=== Begin Enclosure ===

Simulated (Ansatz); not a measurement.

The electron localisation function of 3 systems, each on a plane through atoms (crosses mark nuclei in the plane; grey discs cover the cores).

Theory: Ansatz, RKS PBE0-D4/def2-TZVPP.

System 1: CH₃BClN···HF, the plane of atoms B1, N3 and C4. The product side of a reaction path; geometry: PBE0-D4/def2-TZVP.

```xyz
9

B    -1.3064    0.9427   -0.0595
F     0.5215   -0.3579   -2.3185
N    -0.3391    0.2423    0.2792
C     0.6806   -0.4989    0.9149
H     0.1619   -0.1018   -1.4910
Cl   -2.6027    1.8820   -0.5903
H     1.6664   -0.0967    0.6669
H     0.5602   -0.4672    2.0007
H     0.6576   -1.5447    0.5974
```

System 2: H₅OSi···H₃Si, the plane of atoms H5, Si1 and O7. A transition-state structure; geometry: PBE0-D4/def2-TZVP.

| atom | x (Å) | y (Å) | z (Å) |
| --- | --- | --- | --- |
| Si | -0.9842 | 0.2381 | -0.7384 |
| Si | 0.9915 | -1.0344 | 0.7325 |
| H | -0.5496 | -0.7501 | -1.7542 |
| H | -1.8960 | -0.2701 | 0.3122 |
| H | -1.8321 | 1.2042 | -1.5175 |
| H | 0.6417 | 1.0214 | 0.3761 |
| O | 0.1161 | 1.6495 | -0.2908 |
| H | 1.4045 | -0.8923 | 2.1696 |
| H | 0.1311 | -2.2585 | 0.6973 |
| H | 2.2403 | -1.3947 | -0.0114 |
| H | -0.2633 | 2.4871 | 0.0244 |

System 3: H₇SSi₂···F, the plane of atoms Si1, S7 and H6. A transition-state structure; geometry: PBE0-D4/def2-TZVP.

=== End Enclosure ===

**Assigned task:**
Return word for word the lines above from the line with "-0.2701 | 0.3122 |" to the line with "2.4871 | 0.0244 |", including both and leaving out all others.

**Task answer:**
| H | -1.8960 | -0.2701 | 0.3122 |
| H | -1.8321 | 1.2042 | -1.5175 |
| H | 0.6417 | 1.0214 | 0.3761 |
| O | 0.1161 | 1.6495 | -0.2908 |
| H | 1.4045 | -0.8923 | 2.1696 |
| H | 0.1311 | -2.2585 | 0.6973 |
| H | 2.2403 | -1.3947 | -0.0114 |
| H | -0.2633 | 2.4871 | 0.0244 |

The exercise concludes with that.